== WORK ITEM ==
The records below must be transcribed precisely and in full.

== EXTRACTED ENTRIES ==
BEGIN

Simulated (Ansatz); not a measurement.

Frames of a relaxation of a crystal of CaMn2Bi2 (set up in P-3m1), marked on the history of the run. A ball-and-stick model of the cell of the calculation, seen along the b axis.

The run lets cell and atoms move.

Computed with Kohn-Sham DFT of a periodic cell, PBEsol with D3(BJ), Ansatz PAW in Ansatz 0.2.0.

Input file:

END

== RESPONSE AREA ==
Simulated (Ansatz); not a measurement.

Frames of a relaxation of a crystal of CaMn2Bi2 (set up in P-3m1), marked on the history of the run. A ball-and-stick model of the cell of the calculation, seen along the b axis.

The run lets cell and atoms move.

Computed with Kohn-Sham DFT of a periodic cell, PBEsol with D3(BJ), Ansatz PAW in Ansatz 0.2.0.

Input file:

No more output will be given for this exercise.